Material shown:

========

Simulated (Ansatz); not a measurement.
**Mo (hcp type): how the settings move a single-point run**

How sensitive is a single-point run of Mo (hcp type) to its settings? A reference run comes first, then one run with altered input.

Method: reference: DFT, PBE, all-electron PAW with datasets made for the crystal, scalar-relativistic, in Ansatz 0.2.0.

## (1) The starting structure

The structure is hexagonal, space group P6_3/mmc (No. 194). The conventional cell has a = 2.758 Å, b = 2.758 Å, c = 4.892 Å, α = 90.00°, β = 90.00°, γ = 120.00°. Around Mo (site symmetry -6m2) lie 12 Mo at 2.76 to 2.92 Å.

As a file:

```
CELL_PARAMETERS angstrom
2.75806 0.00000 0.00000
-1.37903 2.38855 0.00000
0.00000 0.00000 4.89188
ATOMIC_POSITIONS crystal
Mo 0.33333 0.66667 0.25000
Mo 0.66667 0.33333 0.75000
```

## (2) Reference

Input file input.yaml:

========

Required action: Give back the entries above precisely as they appear.

Written response:
Simulated (Ansatz); not a measurement.
**Mo (hcp type): how the settings move a single-point run**

How sensitive is a single-point run of Mo (hcp type) to its settings? A reference run comes first, then one run with altered input.

Method: reference: DFT, PBE, all-electron PAW with datasets made for the crystal, scalar-relativistic, in Ansatz 0.2.0.

## (1) The starting structure

The structure is hexagonal, space group P6_3/mmc (No. 194). The conventional cell has a = 2.758 Å, b = 2.758 Å, c = 4.892 Å, α = 90.00°, β = 90.00°, γ = 120.00°. Around Mo (site symmetry -6m2) lie 12 Mo at 2.76 to 2.92 Å.

As a file:

```
CELL_PARAMETERS angstrom
2.75806 0.00000 0.00000
-1.37903 2.38855 0.00000
0.00000 0.00000 4.89188
ATOMIC_POSITIONS crystal
Mo 0.33333 0.66667 0.25000
Mo 0.66667 0.33333 0.75000
```

## (2) Reference

Input file input.yaml:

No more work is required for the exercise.